Assignment: Please write out all of the entries without altering anything.

━━ Records shown ━━
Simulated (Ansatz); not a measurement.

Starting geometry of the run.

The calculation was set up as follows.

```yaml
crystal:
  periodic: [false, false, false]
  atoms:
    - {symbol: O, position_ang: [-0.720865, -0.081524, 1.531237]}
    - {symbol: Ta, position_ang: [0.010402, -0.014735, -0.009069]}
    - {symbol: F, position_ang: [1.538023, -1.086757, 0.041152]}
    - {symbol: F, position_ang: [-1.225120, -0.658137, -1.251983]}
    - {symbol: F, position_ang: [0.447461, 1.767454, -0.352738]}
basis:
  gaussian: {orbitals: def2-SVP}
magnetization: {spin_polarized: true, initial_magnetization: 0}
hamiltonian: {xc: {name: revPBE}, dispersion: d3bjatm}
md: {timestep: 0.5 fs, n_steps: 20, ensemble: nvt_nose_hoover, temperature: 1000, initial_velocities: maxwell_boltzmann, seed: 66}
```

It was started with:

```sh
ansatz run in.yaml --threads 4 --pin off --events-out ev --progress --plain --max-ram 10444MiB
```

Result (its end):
━━━

Written answer:
Simulated (Ansatz); not a measurement.

Starting geometry of the run.

The calculation was set up as follows.

```yaml
crystal:
  periodic: [false, false, false]
  atoms:
    - {symbol: O, position_ang: [-0.720865, -0.081524, 1.531237]}
    - {symbol: Ta, position_ang: [0.010402, -0.014735, -0.009069]}
    - {symbol: F, position_ang: [1.538023, -1.086757, 0.041152]}
    - {symbol: F, position_ang: [-1.225120, -0.658137, -1.251983]}
    - {symbol: F, position_ang: [0.447461, 1.767454, -0.352738]}
basis:
  gaussian: {orbitals: def2-SVP}
magnetization: {spin_polarized: true, initial_magnetization: 0}
hamiltonian: {xc: {name: revPBE}, dispersion: d3bjatm}
md: {timestep: 0.5 fs, n_steps: 20, ensemble: nvt_nose_hoover, temperature: 1000, initial_velocities: maxwell_boltzmann, seed: 66}
```

It was started with:

```sh
ansatz run in.yaml --threads 4 --pin off --events-out ev --progress --plain --max-ram 10444MiB
```

Result (its end):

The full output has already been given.